• **TASK ITEM**:
Every single entry should be printed exactly.

(Beginning of EXTRACTED ENTRIES)

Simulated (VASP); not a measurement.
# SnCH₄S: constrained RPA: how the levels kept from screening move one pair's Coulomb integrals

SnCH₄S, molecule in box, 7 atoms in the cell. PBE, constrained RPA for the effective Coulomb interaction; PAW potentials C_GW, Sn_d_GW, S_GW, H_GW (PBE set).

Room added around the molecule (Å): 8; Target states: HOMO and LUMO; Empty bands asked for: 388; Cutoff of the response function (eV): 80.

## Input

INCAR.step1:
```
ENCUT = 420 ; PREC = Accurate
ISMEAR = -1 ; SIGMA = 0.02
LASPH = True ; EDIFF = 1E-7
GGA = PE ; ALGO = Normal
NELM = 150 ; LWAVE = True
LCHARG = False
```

(End of EXTRACTED ENTRIES)

• **WRITTEN SOLUTION**:
Simulated (VASP); not a measurement.
# SnCH₄S: constrained RPA: how the levels kept from screening move one pair's Coulomb integrals

SnCH₄S, molecule in box, 7 atoms in the cell. PBE, constrained RPA for the effective Coulomb interaction; PAW potentials C_GW, Sn_d_GW, S_GW, H_GW (PBE set).

Room added around the molecule (Å): 8; Target states: HOMO and LUMO; Empty bands asked for: 388; Cutoff of the response function (eV): 80.

## Input

INCAR.step1:
```
ENCUT = 420 ; PREC = Accurate
ISMEAR = -1 ; SIGMA = 0.02
LASPH = True ; EDIFF = 1E-7
GGA = PE ; ALGO = Normal
NELM = 150 ; LWAVE = True
LCHARG = False
```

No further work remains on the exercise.